=== Section Start ===

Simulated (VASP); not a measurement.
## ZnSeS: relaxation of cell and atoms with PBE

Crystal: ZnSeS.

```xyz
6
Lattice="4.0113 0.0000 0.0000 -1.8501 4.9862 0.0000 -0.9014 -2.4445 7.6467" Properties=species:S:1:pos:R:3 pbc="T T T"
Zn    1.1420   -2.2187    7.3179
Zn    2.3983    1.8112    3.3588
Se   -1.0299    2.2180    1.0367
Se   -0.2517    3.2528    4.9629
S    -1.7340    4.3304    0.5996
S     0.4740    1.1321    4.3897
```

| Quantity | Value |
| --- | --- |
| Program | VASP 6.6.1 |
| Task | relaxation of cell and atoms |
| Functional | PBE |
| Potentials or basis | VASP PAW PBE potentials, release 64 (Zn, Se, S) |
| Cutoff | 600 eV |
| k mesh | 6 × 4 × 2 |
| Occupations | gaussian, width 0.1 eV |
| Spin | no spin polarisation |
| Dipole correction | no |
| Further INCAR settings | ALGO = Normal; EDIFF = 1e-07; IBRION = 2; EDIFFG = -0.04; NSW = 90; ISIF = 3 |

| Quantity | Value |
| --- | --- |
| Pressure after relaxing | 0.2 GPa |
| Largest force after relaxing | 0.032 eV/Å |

=== Section End ===

> [TASK ITEM] Please output all of the entries without changing a single character.

> [ANSWER BOX]
Simulated (VASP); not a measurement.
## ZnSeS: relaxation of cell and atoms with PBE

Crystal: ZnSeS.

```xyz
6
Lattice="4.0113 0.0000 0.0000 -1.8501 4.9862 0.0000 -0.9014 -2.4445 7.6467" Properties=species:S:1:pos:R:3 pbc="T T T"
Zn    1.1420   -2.2187    7.3179
Zn    2.3983    1.8112    3.3588
Se   -1.0299    2.2180    1.0367
Se   -0.2517    3.2528    4.9629
S    -1.7340    4.3304    0.5996
S     0.4740    1.1321    4.3897
```

| Quantity | Value |
| --- | --- |
| Program | VASP 6.6.1 |
| Task | relaxation of cell and atoms |
| Functional | PBE |
| Potentials or basis | VASP PAW PBE potentials, release 64 (Zn, Se, S) |
| Cutoff | 600 eV |
| k mesh | 6 × 4 × 2 |
| Occupations | gaussian, width 0.1 eV |
| Spin | no spin polarisation |
| Dipole correction | no |
| Further INCAR settings | ALGO = Normal; EDIFF = 1e-07; IBRION = 2; EDIFFG = -0.04; NSW = 90; ISIF = 3 |

| Quantity | Value |
| --- | --- |
| Pressure after relaxing | 0.2 GPa |
| Largest force after relaxing | 0.032 eV/Å |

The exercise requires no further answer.